• **Dataset records**
---*---

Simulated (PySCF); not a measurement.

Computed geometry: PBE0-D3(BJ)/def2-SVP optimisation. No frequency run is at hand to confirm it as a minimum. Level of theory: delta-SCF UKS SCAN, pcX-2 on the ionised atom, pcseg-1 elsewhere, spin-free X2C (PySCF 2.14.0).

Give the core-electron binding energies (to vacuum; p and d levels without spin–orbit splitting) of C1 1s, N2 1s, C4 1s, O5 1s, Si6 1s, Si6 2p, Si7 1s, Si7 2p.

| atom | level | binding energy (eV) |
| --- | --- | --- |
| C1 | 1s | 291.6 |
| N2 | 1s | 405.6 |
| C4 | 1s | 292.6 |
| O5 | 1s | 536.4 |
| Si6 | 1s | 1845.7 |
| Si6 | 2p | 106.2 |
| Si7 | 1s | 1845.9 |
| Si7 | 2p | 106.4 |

---*---

• **Required action**
Could you transcribe the whole listing above without any edits?

• **Answer box**
Simulated (PySCF); not a measurement.

Computed geometry: PBE0-D3(BJ)/def2-SVP optimisation. No frequency run is at hand to confirm it as a minimum. Level of theory: delta-SCF UKS SCAN, pcX-2 on the ionised atom, pcseg-1 elsewhere, spin-free X2C (PySCF 2.14.0).

Give the core-electron binding energies (to vacuum; p and d levels without spin–orbit splitting) of C1 1s, N2 1s, C4 1s, O5 1s, Si6 1s, Si6 2p, Si7 1s, Si7 2p.

| atom | level | binding energy (eV) |
| --- | --- | --- |
| C1 | 1s | 291.6 |
| N2 | 1s | 405.6 |
| C4 | 1s | 292.6 |
| O5 | 1s | 536.4 |
| Si6 | 1s | 1845.7 |
| Si6 | 2p | 106.2 |
| Si7 | 1s | 1845.9 |
| Si7 | 2p | 106.4 |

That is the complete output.